Excerpted records
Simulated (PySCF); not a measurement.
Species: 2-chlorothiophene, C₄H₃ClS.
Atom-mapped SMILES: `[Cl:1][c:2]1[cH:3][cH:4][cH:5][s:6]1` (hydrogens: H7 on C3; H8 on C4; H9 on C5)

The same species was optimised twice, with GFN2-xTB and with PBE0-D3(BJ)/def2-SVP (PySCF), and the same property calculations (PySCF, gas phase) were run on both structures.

Work task
Retype exactly the span of lines from the one with "Species: 2-chlorothiophene, C₄H₃ClS." through the one with "C4; H9 on C5)"; include both ends and omit the rest of the material.

Written solution
Species: 2-chlorothiophene, C₄H₃ClS.
Atom-mapped SMILES: `[Cl:1][c:2]1[cH:3][cH:4][cH:5][s:6]1` (hydrogens: H7 on C3; H8 on C4; H9 on C5)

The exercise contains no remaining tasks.